Dataset »
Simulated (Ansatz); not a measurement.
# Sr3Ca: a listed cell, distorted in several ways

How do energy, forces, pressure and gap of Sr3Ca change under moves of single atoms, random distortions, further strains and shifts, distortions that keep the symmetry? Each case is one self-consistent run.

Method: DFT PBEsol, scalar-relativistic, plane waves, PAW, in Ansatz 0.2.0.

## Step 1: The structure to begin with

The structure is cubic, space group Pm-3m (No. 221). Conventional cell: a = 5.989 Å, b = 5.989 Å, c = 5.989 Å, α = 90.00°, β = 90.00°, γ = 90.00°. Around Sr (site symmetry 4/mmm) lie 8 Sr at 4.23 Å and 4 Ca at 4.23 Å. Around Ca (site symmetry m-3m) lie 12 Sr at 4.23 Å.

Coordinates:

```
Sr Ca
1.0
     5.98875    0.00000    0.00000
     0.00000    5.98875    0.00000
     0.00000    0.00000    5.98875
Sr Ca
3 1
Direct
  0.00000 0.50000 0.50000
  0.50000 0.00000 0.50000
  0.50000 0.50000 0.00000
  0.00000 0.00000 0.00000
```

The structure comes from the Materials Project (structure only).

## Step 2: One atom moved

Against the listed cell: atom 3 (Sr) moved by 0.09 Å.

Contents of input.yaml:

Work request »
Each line from the top of the listing down to and including the one containing "Against the listed" should be transcribed exactly; nothing else is to be output.

Exercise response »
Simulated (Ansatz); not a measurement.
# Sr3Ca: a listed cell, distorted in several ways

How do energy, forces, pressure and gap of Sr3Ca change under moves of single atoms, random distortions, further strains and shifts, distortions that keep the symmetry? Each case is one self-consistent run.

Method: DFT PBEsol, scalar-relativistic, plane waves, PAW, in Ansatz 0.2.0.

## Step 1: The structure to begin with

The structure is cubic, space group Pm-3m (No. 221). Conventional cell: a = 5.989 Å, b = 5.989 Å, c = 5.989 Å, α = 90.00°, β = 90.00°, γ = 90.00°. Around Sr (site symmetry 4/mmm) lie 8 Sr at 4.23 Å and 4 Ca at 4.23 Å. Around Ca (site symmetry m-3m) lie 12 Sr at 4.23 Å.

Coordinates:

```
Sr Ca
1.0
     5.98875    0.00000    0.00000
     0.00000    5.98875    0.00000
     0.00000    0.00000    5.98875
Sr Ca
3 1
Direct
  0.00000 0.50000 0.50000
  0.50000 0.00000 0.50000
  0.50000 0.50000 0.00000
  0.00000 0.00000 0.00000
```

The structure comes from the Materials Project (structure only).

## Step 2: One atom moved

Against the listed cell: atom 3 (Sr) moved by 0.09 Å.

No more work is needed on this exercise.